→ THE DATA
⟨

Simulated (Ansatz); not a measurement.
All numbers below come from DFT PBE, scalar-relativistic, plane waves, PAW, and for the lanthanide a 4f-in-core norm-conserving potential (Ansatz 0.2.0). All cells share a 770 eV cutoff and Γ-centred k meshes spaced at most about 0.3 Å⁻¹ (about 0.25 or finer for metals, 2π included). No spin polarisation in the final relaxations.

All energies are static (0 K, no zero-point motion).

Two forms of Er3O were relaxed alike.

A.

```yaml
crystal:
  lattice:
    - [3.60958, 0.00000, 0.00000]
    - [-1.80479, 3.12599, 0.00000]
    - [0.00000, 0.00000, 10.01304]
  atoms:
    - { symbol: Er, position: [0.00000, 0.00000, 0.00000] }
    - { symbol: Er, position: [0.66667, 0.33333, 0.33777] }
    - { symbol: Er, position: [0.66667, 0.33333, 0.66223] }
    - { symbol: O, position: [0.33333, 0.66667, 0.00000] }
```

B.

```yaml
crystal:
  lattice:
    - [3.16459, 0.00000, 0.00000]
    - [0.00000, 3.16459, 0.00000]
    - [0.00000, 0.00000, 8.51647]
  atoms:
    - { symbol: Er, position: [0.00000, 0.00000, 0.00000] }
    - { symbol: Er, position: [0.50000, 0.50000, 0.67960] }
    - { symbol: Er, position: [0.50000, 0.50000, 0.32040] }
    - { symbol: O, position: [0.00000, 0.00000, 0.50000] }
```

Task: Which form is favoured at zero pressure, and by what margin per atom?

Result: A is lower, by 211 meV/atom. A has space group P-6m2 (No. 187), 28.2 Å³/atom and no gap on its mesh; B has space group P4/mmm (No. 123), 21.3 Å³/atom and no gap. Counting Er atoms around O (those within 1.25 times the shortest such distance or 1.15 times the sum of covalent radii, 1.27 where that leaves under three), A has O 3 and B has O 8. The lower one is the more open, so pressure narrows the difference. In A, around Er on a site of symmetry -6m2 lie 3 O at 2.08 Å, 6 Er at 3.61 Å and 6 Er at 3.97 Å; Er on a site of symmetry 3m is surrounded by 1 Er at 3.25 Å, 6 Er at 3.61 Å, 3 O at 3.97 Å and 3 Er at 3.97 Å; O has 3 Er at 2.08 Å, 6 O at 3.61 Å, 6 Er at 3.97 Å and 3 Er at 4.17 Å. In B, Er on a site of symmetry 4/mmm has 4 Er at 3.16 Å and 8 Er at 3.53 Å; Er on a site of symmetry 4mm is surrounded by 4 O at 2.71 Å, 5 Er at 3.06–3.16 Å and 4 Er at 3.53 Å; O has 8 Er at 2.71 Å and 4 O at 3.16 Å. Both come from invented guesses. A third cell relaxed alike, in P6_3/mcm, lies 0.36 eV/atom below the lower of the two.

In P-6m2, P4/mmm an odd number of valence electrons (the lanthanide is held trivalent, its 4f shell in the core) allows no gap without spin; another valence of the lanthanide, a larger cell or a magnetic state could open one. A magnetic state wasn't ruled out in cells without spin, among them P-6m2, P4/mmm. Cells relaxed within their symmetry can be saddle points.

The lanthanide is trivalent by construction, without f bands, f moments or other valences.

⟩

→ WORK ITEM
Could you set down, word for word, only the lines above from the line with "Result: A is" to the line with "In P-6m2, P4/mmm", including both?

→ WRITTEN ANSWER
Result: A is lower, by 211 meV/atom. A has space group P-6m2 (No. 187), 28.2 Å³/atom and no gap on its mesh; B has space group P4/mmm (No. 123), 21.3 Å³/atom and no gap. Counting Er atoms around O (those within 1.25 times the shortest such distance or 1.15 times the sum of covalent radii, 1.27 where that leaves under three), A has O 3 and B has O 8. The lower one is the more open, so pressure narrows the difference. In A, around Er on a site of symmetry -6m2 lie 3 O at 2.08 Å, 6 Er at 3.61 Å and 6 Er at 3.97 Å; Er on a site of symmetry 3m is surrounded by 1 Er at 3.25 Å, 6 Er at 3.61 Å, 3 O at 3.97 Å and 3 Er at 3.97 Å; O has 3 Er at 2.08 Å, 6 O at 3.61 Å, 6 Er at 3.97 Å and 3 Er at 4.17 Å. In B, Er on a site of symmetry 4/mmm has 4 Er at 3.16 Å and 8 Er at 3.53 Å; Er on a site of symmetry 4mm is surrounded by 4 O at 2.71 Å, 5 Er at 3.06–3.16 Å and 4 Er at 3.53 Å; O has 8 Er at 2.71 Å and 4 O at 3.16 Å. Both come from invented guesses. A third cell relaxed alike, in P6_3/mcm, lies 0.36 eV/atom below the lower of the two.

In P-6m2, P4/mmm an odd number of valence electrons (the lanthanide is held trivalent, its 4f shell in the core) allows no gap without spin; another valence of the lanthanide, a larger cell or a magnetic state could open one. A magnetic state wasn't ruled out in cells without spin, among them P-6m2, P4/mmm. Cells relaxed within their symmetry can be saddle points.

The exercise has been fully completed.